**WORK INSTRUCTION**
Go through the listing below from its first line and repeat each line exactly, ending at the line containing "0.7500 | 0.7500 |" and including it.

**DATA EXTRACT**
------

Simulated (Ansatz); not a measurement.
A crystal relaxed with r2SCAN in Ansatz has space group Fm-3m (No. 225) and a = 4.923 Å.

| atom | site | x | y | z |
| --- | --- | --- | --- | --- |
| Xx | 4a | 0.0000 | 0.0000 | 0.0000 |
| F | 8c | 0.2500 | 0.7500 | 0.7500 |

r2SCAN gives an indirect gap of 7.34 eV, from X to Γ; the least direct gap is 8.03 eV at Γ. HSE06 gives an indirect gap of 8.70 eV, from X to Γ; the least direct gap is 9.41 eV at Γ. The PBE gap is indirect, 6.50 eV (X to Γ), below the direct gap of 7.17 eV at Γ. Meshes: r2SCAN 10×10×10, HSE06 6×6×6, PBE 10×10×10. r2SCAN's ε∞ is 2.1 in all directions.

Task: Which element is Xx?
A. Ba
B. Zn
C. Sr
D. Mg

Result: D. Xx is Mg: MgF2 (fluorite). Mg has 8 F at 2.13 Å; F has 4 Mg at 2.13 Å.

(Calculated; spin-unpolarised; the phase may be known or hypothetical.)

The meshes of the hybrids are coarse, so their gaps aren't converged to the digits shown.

------

**WRITTEN REPLY**
Simulated (Ansatz); not a measurement.
A crystal relaxed with r2SCAN in Ansatz has space group Fm-3m (No. 225) and a = 4.923 Å.

| atom | site | x | y | z |
| --- | --- | --- | --- | --- |
| Xx | 4a | 0.0000 | 0.0000 | 0.0000 |
| F | 8c | 0.2500 | 0.7500 | 0.7500 |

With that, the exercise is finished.